*Source material*:

*-*-*

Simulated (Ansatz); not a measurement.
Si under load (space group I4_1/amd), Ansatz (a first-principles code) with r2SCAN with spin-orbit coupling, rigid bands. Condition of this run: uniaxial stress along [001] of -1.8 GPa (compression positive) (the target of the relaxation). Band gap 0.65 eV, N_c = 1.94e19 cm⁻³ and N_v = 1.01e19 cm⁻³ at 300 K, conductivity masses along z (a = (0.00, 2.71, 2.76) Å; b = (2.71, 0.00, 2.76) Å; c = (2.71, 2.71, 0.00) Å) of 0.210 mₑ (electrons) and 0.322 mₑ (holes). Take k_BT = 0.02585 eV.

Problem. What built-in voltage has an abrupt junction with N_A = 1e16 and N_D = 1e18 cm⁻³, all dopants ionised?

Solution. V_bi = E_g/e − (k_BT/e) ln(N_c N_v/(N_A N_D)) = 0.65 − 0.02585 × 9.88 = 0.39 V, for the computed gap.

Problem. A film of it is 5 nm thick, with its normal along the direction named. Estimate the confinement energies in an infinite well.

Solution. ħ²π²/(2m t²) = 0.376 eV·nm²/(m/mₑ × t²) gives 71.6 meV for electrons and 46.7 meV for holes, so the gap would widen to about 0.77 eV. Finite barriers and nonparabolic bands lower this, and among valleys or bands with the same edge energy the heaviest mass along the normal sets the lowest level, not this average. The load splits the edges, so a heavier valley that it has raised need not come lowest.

*-*-*

*Requirement*:
Look above for the line that contains "Solution. V_bi = E_g/e". Starting there, transcribe every line exactly until you have copied the line that contains "Problem. A film".

*Result*:
Solution. V_bi = E_g/e − (k_BT/e) ln(N_c N_v/(N_A N_D)) = 0.65 − 0.02585 × 9.88 = 0.39 V, for the computed gap.

Problem. A film of it is 5 nm thick, with its normal along the direction named. Estimate the confinement energies in an infinite well.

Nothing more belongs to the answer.